-- Dataset content --
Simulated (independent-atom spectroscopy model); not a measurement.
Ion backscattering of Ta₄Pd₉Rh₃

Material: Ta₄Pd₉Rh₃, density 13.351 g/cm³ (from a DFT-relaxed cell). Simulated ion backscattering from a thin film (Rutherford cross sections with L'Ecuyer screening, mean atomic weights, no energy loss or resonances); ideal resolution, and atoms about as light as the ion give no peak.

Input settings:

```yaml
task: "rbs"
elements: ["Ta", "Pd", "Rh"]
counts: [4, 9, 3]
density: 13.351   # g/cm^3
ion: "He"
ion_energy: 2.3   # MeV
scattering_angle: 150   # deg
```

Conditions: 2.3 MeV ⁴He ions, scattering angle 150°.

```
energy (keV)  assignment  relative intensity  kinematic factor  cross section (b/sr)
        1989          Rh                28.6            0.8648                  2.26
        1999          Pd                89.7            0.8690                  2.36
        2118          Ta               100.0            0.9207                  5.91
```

-- Assigned task --
Beginning with the very first line of the material, please return exactly each line down to and including the one with "Material: Ta₄Pd₉Rh₃, density".

-- Reply --
Simulated (independent-atom spectroscopy model); not a measurement.
Ion backscattering of Ta₄Pd₉Rh₃

Material: Ta₄Pd₉Rh₃, density 13.351 g/cm³ (from a DFT-relaxed cell). Simulated ion backscattering from a thin film (Rutherford cross sections with L'Ecuyer screening, mean atomic weights, no energy loss or resonances); ideal resolution, and atoms about as light as the ion give no peak.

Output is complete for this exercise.